START SOURCE DATA

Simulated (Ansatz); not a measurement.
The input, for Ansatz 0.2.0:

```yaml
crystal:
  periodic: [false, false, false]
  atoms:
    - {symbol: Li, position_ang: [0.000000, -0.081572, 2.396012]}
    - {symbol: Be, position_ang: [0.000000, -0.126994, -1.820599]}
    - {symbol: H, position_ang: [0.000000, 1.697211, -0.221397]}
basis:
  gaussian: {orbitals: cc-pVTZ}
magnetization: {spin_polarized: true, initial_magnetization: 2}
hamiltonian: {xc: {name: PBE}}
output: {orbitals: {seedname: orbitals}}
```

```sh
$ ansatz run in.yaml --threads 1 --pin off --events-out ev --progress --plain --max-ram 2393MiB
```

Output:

END SOURCE DATA

REQUIRED ACTION
Each of the records should be written out again, exactly as it reads.

EXERCISE ANSWER
Simulated (Ansatz); not a measurement.
The input, for Ansatz 0.2.0:

```yaml
crystal:
  periodic: [false, false, false]
  atoms:
    - {symbol: Li, position_ang: [0.000000, -0.081572, 2.396012]}
    - {symbol: Be, position_ang: [0.000000, -0.126994, -1.820599]}
    - {symbol: H, position_ang: [0.000000, 1.697211, -0.221397]}
basis:
  gaussian: {orbitals: cc-pVTZ}
magnetization: {spin_polarized: true, initial_magnetization: 2}
hamiltonian: {xc: {name: PBE}}
output: {orbitals: {seedname: orbitals}}
```

```sh
$ ansatz run in.yaml --threads 1 --pin off --events-out ev --progress --plain --max-ram 2393MiB
```

Output:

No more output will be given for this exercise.